START DATA SHOWN
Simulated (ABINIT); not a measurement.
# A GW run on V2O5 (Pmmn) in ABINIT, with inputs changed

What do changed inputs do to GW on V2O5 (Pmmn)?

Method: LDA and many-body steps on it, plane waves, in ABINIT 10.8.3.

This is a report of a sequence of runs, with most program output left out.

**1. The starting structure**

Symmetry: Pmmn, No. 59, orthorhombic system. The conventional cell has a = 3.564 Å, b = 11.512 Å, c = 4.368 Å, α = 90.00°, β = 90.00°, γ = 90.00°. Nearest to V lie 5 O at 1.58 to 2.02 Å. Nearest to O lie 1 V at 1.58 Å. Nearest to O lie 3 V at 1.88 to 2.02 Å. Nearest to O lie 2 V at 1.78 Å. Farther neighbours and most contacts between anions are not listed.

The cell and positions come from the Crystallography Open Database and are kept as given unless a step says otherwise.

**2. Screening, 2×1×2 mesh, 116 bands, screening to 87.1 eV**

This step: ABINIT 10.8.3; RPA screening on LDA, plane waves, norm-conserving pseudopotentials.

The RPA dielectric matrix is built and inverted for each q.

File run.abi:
END DATA SHOWN

> _ACTION ITEM_: Could every entry be given again exactly, with no line skipped?

> _WRITTEN ANSWER_:
Simulated (ABINIT); not a measurement.
# A GW run on V2O5 (Pmmn) in ABINIT, with inputs changed

What do changed inputs do to GW on V2O5 (Pmmn)?

Method: LDA and many-body steps on it, plane waves, in ABINIT 10.8.3.

This is a report of a sequence of runs, with most program output left out.

**1. The starting structure**

Symmetry: Pmmn, No. 59, orthorhombic system. The conventional cell has a = 3.564 Å, b = 11.512 Å, c = 4.368 Å, α = 90.00°, β = 90.00°, γ = 90.00°. Nearest to V lie 5 O at 1.58 to 2.02 Å. Nearest to O lie 1 V at 1.58 Å. Nearest to O lie 3 V at 1.88 to 2.02 Å. Nearest to O lie 2 V at 1.78 Å. Farther neighbours and most contacts between anions are not listed.

The cell and positions come from the Crystallography Open Database and are kept as given unless a step says otherwise.

**2. Screening, 2×1×2 mesh, 116 bands, screening to 87.1 eV**

This step: ABINIT 10.8.3; RPA screening on LDA, plane waves, norm-conserving pseudopotentials.

The RPA dielectric matrix is built and inverted for each q.

File run.abi:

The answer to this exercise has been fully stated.